> [INFORMATION GIVEN]
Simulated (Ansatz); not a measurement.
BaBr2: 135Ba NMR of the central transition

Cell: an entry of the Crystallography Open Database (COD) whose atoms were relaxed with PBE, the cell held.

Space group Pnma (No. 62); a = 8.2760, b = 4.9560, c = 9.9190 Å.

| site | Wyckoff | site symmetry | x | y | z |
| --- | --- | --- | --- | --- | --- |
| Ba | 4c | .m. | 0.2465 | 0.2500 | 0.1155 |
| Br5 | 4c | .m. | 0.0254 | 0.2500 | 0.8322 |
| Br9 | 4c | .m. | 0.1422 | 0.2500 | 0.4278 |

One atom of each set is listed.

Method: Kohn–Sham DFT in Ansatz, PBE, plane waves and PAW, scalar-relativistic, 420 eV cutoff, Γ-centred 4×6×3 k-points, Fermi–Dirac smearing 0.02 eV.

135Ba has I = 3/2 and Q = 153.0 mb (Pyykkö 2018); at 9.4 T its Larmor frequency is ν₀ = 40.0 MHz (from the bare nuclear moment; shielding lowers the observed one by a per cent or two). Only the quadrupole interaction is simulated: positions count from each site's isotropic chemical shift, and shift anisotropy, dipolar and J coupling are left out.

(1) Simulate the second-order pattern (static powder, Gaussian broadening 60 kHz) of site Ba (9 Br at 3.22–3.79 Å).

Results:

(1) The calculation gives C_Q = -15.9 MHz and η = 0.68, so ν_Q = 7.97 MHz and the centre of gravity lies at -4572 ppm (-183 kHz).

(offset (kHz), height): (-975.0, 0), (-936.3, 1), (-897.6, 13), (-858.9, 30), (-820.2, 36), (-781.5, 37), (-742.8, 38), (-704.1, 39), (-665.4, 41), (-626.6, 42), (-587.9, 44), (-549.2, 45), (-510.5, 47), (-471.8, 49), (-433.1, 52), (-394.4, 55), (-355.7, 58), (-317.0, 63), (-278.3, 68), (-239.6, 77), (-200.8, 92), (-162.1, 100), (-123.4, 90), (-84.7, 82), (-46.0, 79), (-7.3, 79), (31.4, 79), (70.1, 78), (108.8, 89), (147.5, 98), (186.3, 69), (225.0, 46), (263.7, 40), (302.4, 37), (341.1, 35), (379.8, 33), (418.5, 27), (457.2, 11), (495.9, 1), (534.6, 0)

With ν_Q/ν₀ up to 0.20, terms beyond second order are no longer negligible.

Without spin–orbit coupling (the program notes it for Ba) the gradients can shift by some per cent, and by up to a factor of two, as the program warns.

> [TASK ITEM]
Retype the listing above, word for word, from its first line to the line containing "One atom of each set is listed.", both ends included.

> [REPLY]
Simulated (Ansatz); not a measurement.
BaBr2: 135Ba NMR of the central transition

Cell: an entry of the Crystallography Open Database (COD) whose atoms were relaxed with PBE, the cell held.

Space group Pnma (No. 62); a = 8.2760, b = 4.9560, c = 9.9190 Å.

| site | Wyckoff | site symmetry | x | y | z |
| --- | --- | --- | --- | --- | --- |
| Ba | 4c | .m. | 0.2465 | 0.2500 | 0.1155 |
| Br5 | 4c | .m. | 0.0254 | 0.2500 | 0.8322 |
| Br9 | 4c | .m. | 0.1422 | 0.2500 | 0.4278 |

One atom of each set is listed.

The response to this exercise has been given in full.